Records provided:

- Opening Delimiter -

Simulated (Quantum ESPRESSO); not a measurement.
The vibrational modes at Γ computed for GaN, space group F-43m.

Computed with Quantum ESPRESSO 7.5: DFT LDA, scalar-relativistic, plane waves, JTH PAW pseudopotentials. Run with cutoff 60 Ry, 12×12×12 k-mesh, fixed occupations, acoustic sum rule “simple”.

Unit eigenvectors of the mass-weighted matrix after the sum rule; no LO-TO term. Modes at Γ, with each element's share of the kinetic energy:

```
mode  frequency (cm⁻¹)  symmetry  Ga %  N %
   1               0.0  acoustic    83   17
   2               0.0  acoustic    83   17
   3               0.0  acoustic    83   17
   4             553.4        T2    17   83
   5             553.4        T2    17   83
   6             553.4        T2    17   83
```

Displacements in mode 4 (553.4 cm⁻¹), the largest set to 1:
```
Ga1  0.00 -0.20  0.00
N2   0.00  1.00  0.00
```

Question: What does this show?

- Closing Delimiter -

Make an exact copy of the material above.

Simulated (Quantum ESPRESSO); not a measurement.
The vibrational modes at Γ computed for GaN, space group F-43m.

Computed with Quantum ESPRESSO 7.5: DFT LDA, scalar-relativistic, plane waves, JTH PAW pseudopotentials. Run with cutoff 60 Ry, 12×12×12 k-mesh, fixed occupations, acoustic sum rule “simple”.

Unit eigenvectors of the mass-weighted matrix after the sum rule; no LO-TO term. Modes at Γ, with each element's share of the kinetic energy:

```
mode  frequency (cm⁻¹)  symmetry  Ga %  N %
   1               0.0  acoustic    83   17
   2               0.0  acoustic    83   17
   3               0.0  acoustic    83   17
   4             553.4        T2    17   83
   5             553.4        T2    17   83
   6             553.4        T2    17   83
```

Displacements in mode 4 (553.4 cm⁻¹), the largest set to 1:
```
Ga1  0.00 -0.20  0.00
N2   0.00  1.00  0.00
```

Question: What does this show?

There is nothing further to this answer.